WORK TASK: Retype the entries in full.

INFORMATION GIVEN:

BEGIN

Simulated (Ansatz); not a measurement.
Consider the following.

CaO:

END

TASK RESULT:
Simulated (Ansatz); not a measurement.
Consider the following.

CaO:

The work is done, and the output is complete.